> [Exercise] Where the line with "## H started" appears below, start writing out lines exactly, and finish with the line with "Theory: DFT, r2SCAN, PAW, plane", which is included; write out nothing else.

■ ■ ■ ■

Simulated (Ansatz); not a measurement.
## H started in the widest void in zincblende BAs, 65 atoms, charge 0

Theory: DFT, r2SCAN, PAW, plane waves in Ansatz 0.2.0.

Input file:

■ ■ ■ ■

> [Exercise solution]
## H started in the widest void in zincblende BAs, 65 atoms, charge 0

Theory: DFT, r2SCAN, PAW, plane waves in Ansatz 0.2.0.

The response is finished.